▶ **Exercise**: An exact repetition of the listing is required.

▶ **Dataset excerpts**:
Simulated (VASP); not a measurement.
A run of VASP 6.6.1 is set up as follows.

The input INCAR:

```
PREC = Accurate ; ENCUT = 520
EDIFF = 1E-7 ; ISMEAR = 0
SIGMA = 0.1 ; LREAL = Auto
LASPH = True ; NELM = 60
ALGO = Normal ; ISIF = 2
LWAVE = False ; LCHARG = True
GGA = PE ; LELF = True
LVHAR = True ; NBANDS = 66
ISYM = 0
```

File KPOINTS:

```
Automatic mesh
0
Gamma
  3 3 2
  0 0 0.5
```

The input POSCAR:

▶ **Worked solution**:
Simulated (VASP); not a measurement.
A run of VASP 6.6.1 is set up as follows.

The input INCAR:

```
PREC = Accurate ; ENCUT = 520
EDIFF = 1E-7 ; ISMEAR = 0
SIGMA = 0.1 ; LREAL = Auto
LASPH = True ; NELM = 60
ALGO = Normal ; ISIF = 2
LWAVE = False ; LCHARG = True
GGA = PE ; LELF = True
LVHAR = True ; NBANDS = 66
ISYM = 0
```

File KPOINTS:

```
Automatic mesh
0
Gamma
  3 3 2
  0 0 0.5
```

The input POSCAR:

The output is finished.